START Dataset

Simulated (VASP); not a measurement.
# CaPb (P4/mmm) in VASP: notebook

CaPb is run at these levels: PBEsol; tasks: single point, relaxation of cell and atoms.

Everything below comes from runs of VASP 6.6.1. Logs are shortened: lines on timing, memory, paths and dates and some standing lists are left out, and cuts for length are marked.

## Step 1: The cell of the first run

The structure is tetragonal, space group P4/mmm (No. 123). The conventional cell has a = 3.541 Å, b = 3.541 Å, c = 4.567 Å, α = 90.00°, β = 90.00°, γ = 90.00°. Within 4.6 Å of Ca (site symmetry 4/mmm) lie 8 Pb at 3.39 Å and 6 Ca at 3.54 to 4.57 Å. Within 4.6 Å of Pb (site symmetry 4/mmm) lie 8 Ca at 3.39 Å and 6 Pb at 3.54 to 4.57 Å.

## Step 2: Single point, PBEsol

END Dataset

- [Task item] The complete set of entries is to be restated word for word.

- [Task output]
Simulated (VASP); not a measurement.
# CaPb (P4/mmm) in VASP: notebook

CaPb is run at these levels: PBEsol; tasks: single point, relaxation of cell and atoms.

Everything below comes from runs of VASP 6.6.1. Logs are shortened: lines on timing, memory, paths and dates and some standing lists are left out, and cuts for length are marked.

## Step 1: The cell of the first run

The structure is tetragonal, space group P4/mmm (No. 123). The conventional cell has a = 3.541 Å, b = 3.541 Å, c = 4.567 Å, α = 90.00°, β = 90.00°, γ = 90.00°. Within 4.6 Å of Ca (site symmetry 4/mmm) lie 8 Pb at 3.39 Å and 6 Ca at 3.54 to 4.57 Å. Within 4.6 Å of Pb (site symmetry 4/mmm) lie 8 Ca at 3.39 Å and 6 Pb at 3.54 to 4.57 Å.

## Step 2: Single point, PBEsol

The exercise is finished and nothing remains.